┏━━

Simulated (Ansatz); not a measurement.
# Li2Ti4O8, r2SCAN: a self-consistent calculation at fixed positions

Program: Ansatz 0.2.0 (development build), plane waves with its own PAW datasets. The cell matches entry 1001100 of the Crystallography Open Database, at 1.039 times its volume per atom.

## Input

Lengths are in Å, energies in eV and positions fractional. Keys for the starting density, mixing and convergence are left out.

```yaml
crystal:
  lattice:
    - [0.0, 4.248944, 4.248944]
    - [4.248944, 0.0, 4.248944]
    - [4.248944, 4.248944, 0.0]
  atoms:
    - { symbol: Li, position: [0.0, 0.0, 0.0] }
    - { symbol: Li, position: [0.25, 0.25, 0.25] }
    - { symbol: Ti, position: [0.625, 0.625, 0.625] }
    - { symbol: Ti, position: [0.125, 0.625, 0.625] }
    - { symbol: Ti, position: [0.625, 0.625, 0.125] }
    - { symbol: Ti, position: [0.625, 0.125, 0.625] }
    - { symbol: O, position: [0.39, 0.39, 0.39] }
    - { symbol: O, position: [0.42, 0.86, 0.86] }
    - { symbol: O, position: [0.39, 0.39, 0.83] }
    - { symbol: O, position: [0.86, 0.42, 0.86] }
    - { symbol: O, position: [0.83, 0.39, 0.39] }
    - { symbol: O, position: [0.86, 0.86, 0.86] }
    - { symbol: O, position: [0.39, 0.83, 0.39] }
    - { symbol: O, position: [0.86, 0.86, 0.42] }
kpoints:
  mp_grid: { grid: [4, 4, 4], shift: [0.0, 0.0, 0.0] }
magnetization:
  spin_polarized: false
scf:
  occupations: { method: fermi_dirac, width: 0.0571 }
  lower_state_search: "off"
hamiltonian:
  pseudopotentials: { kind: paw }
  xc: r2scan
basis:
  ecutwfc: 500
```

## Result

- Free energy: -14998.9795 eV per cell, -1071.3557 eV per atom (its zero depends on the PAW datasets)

┗━━

Return the entries exactly through the "Program: Ansatz 0.2.0" line.

◆ **Result**:
Simulated (Ansatz); not a measurement.
# Li2Ti4O8, r2SCAN: a self-consistent calculation at fixed positions

Program: Ansatz 0.2.0 (development build), plane waves with its own PAW datasets. The cell matches entry 1001100 of the Crystallography Open Database, at 1.039 times its volume per atom.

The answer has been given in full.